Work request: Only the lines from the beginning of the data below through the line that contains "Answer. The right" should be repeated, exactly as written.

──────── Stored data

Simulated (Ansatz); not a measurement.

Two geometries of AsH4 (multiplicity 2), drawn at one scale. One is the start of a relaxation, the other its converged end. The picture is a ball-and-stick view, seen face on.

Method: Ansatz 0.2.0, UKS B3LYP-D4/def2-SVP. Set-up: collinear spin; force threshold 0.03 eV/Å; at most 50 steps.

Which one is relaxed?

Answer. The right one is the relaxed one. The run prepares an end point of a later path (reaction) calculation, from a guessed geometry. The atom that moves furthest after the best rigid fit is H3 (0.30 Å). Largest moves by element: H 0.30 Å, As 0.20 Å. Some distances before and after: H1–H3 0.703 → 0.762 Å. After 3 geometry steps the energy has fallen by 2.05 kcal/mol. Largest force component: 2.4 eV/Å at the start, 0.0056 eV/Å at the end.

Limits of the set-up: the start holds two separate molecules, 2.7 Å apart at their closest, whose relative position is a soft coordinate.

────────────────

Written answer:
Simulated (Ansatz); not a measurement.

Two geometries of AsH4 (multiplicity 2), drawn at one scale. One is the start of a relaxation, the other its converged end. The picture is a ball-and-stick view, seen face on.

Method: Ansatz 0.2.0, UKS B3LYP-D4/def2-SVP. Set-up: collinear spin; force threshold 0.03 eV/Å; at most 50 steps.

Which one is relaxed?

Answer. The right one is the relaxed one. The run prepares an end point of a later path (reaction) calculation, from a guessed geometry. The atom that moves furthest after the best rigid fit is H3 (0.30 Å). Largest moves by element: H 0.30 Å, As 0.20 Å. Some distances before and after: H1–H3 0.703 → 0.762 Å. After 3 geometry steps the energy has fallen by 2.05 kcal/mol. Largest force component: 2.4 eV/Å at the start, 0.0056 eV/Å at the end.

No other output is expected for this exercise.